Stored data
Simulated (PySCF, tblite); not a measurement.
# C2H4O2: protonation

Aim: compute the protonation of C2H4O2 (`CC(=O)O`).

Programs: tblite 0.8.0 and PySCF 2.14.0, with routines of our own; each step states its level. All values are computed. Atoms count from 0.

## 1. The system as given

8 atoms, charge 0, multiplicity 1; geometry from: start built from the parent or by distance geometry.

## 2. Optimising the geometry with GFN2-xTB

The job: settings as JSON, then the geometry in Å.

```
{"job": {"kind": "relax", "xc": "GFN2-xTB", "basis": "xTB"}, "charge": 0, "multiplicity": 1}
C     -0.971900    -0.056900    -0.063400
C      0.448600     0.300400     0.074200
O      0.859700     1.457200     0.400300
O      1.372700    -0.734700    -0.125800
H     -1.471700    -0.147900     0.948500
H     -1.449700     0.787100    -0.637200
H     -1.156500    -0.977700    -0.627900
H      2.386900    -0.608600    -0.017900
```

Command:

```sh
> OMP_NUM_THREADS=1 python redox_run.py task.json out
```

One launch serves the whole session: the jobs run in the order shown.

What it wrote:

Work item
Copy out only the lines above from the one with "The job: settings" to the one with "One launch serves", inclusive, exactly as they stand.

Response
The job: settings as JSON, then the geometry in Å.

```
{"job": {"kind": "relax", "xc": "GFN2-xTB", "basis": "xTB"}, "charge": 0, "multiplicity": 1}
C     -0.971900    -0.056900    -0.063400
C      0.448600     0.300400     0.074200
O      0.859700     1.457200     0.400300
O      1.372700    -0.734700    -0.125800
H     -1.471700    -0.147900     0.948500
H     -1.449700     0.787100    -0.637200
H     -1.156500    -0.977700    -0.627900
H      2.386900    -0.608600    -0.017900
```

Command:

```sh
> OMP_NUM_THREADS=1 python redox_run.py task.json out
```

One launch serves the whole session: the jobs run in the order shown.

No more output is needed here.